**Given entries**
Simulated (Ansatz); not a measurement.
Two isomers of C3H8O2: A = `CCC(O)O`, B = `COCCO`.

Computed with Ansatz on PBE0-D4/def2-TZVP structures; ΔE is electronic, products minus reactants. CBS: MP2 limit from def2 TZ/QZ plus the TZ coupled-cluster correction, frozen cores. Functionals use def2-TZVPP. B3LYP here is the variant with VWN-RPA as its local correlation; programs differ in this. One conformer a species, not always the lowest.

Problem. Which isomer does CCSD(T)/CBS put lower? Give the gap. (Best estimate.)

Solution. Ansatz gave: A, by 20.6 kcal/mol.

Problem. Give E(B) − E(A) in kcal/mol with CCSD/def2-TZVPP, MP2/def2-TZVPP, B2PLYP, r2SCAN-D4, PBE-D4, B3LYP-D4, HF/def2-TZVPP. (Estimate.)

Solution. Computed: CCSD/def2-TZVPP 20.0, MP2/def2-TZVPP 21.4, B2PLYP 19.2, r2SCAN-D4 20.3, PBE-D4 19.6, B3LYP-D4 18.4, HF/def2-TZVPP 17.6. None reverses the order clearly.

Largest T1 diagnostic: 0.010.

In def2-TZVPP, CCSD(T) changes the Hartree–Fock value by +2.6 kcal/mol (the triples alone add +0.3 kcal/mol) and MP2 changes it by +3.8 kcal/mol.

**Work item**
Taking the entries above, write out exactly each line from the one holding "Computed with Ansatz" to the one holding "Problem. Give E(B)", both included, and stop there.

**Written response**
Computed with Ansatz on PBE0-D4/def2-TZVP structures; ΔE is electronic, products minus reactants. CBS: MP2 limit from def2 TZ/QZ plus the TZ coupled-cluster correction, frozen cores. Functionals use def2-TZVPP. B3LYP here is the variant with VWN-RPA as its local correlation; programs differ in this. One conformer a species, not always the lowest.

Problem. Which isomer does CCSD(T)/CBS put lower? Give the gap. (Best estimate.)

Solution. Ansatz gave: A, by 20.6 kcal/mol.

Problem. Give E(B) − E(A) in kcal/mol with CCSD/def2-TZVPP, MP2/def2-TZVPP, B2PLYP, r2SCAN-D4, PBE-D4, B3LYP-D4, HF/def2-TZVPP. (Estimate.)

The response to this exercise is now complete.